• _Excerpted records_:
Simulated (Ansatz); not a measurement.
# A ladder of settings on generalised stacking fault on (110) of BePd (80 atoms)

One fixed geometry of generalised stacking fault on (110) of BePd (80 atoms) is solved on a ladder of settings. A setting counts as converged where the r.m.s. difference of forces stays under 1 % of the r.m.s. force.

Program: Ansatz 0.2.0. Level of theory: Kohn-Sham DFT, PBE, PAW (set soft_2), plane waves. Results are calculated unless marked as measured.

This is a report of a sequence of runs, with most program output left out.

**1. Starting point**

• _Work order_: The required response is a complete, exact copy of the records.

• _Exercise response_:
Simulated (Ansatz); not a measurement.
# A ladder of settings on generalised stacking fault on (110) of BePd (80 atoms)

One fixed geometry of generalised stacking fault on (110) of BePd (80 atoms) is solved on a ladder of settings. A setting counts as converged where the r.m.s. difference of forces stays under 1 % of the r.m.s. force.

Program: Ansatz 0.2.0. Level of theory: Kohn-Sham DFT, PBE, PAW (set soft_2), plane waves. Results are calculated unless marked as measured.

This is a report of a sequence of runs, with most program output left out.

**1. Starting point**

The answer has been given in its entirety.